····················

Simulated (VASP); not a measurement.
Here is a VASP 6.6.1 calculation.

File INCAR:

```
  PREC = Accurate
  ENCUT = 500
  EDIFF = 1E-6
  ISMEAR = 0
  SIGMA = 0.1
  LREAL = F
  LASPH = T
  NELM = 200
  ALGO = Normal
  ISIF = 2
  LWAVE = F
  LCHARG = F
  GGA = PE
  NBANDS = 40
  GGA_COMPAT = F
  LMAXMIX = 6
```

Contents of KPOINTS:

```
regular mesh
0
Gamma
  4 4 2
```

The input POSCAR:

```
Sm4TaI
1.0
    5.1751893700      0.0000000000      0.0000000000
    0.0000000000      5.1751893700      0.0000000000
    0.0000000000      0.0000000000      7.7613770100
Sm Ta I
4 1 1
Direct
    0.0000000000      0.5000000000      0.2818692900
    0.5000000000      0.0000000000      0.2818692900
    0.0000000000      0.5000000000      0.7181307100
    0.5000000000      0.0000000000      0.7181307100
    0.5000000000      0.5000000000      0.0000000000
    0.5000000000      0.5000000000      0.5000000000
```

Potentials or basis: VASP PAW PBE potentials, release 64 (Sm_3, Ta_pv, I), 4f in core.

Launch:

····················

A word-for-word copy of all the entries above is required.

_EXERCISE SOLUTION_
Simulated (VASP); not a measurement.
Here is a VASP 6.6.1 calculation.

File INCAR:

```
  PREC = Accurate
  ENCUT = 500
  EDIFF = 1E-6
  ISMEAR = 0
  SIGMA = 0.1
  LREAL = F
  LASPH = T
  NELM = 200
  ALGO = Normal
  ISIF = 2
  LWAVE = F
  LCHARG = F
  GGA = PE
  NBANDS = 40
  GGA_COMPAT = F
  LMAXMIX = 6
```

Contents of KPOINTS:

```
regular mesh
0
Gamma
  4 4 2
```

The input POSCAR:

```
Sm4TaI
1.0
    5.1751893700      0.0000000000      0.0000000000
    0.0000000000      5.1751893700      0.0000000000
    0.0000000000      0.0000000000      7.7613770100
Sm Ta I
4 1 1
Direct
    0.0000000000      0.5000000000      0.2818692900
    0.5000000000      0.0000000000      0.2818692900
    0.0000000000      0.5000000000      0.7181307100
    0.5000000000      0.0000000000      0.7181307100
    0.5000000000      0.5000000000      0.0000000000
    0.5000000000      0.5000000000      0.5000000000
```

Potentials or basis: VASP PAW PBE potentials, release 64 (Sm_3, Ta_pv, I), 4f in core.

Launch:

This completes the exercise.